Nothing in the records below may change; print them all exactly.

————

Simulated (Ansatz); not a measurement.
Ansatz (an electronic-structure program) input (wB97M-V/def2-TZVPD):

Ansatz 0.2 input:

————

== YOUR SOLUTION ==
Simulated (Ansatz); not a measurement.
Ansatz (an electronic-structure program) input (wB97M-V/def2-TZVPD):

Ansatz 0.2 input:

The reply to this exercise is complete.